Action item: Output each entry verbatim.

━━ Record set ━━
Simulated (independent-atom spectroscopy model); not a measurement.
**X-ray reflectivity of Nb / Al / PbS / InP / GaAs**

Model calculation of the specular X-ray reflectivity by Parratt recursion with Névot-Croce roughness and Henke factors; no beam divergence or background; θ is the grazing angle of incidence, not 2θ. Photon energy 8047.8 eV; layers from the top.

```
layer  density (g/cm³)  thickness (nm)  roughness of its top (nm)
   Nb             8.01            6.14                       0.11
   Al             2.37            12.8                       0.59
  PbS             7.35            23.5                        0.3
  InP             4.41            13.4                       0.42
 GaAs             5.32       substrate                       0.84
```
━━━

Exercise output:
Simulated (independent-atom spectroscopy model); not a measurement.
**X-ray reflectivity of Nb / Al / PbS / InP / GaAs**

Model calculation of the specular X-ray reflectivity by Parratt recursion with Névot-Croce roughness and Henke factors; no beam divergence or background; θ is the grazing angle of incidence, not 2θ. Photon energy 8047.8 eV; layers from the top.

```
layer  density (g/cm³)  thickness (nm)  roughness of its top (nm)
   Nb             8.01            6.14                       0.11
   Al             2.37            12.8                       0.59
  PbS             7.35            23.5                        0.3
  InP             4.41            13.4                       0.42
 GaAs             5.32       substrate                       0.84
```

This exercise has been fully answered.